Start of EXERCISE DATA

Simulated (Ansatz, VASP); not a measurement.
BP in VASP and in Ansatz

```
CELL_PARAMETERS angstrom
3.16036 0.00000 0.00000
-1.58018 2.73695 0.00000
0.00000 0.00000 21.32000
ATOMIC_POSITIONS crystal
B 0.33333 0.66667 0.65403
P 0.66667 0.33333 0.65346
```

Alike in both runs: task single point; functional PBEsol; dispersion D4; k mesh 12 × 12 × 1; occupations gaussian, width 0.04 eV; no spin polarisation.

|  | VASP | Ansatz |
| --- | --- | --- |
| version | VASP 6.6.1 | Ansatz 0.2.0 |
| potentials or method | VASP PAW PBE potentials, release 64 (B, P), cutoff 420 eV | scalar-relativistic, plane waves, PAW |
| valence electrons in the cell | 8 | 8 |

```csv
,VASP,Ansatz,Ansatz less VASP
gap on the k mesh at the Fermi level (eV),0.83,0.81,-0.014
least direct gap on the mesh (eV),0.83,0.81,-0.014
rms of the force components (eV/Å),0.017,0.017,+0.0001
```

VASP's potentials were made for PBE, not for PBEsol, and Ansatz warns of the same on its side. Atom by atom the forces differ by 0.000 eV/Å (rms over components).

End of EXERCISE DATA

ASSIGNED TASK »
Each line of the material above must be reproduced exactly.

ANSWER AREA »
Simulated (Ansatz, VASP); not a measurement.
BP in VASP and in Ansatz

```
CELL_PARAMETERS angstrom
3.16036 0.00000 0.00000
-1.58018 2.73695 0.00000
0.00000 0.00000 21.32000
ATOMIC_POSITIONS crystal
B 0.33333 0.66667 0.65403
P 0.66667 0.33333 0.65346
```

Alike in both runs: task single point; functional PBEsol; dispersion D4; k mesh 12 × 12 × 1; occupations gaussian, width 0.04 eV; no spin polarisation.

|  | VASP | Ansatz |
| --- | --- | --- |
| version | VASP 6.6.1 | Ansatz 0.2.0 |
| potentials or method | VASP PAW PBE potentials, release 64 (B, P), cutoff 420 eV | scalar-relativistic, plane waves, PAW |
| valence electrons in the cell | 8 | 8 |

```csv
,VASP,Ansatz,Ansatz less VASP
gap on the k mesh at the Fermi level (eV),0.83,0.81,-0.014
least direct gap on the mesh (eV),0.83,0.81,-0.014
rms of the force components (eV/Å),0.017,0.017,+0.0001
```

VASP's potentials were made for PBE, not for PBEsol, and Ansatz warns of the same on its side. Atom by atom the forces differ by 0.000 eV/Å (rms over components).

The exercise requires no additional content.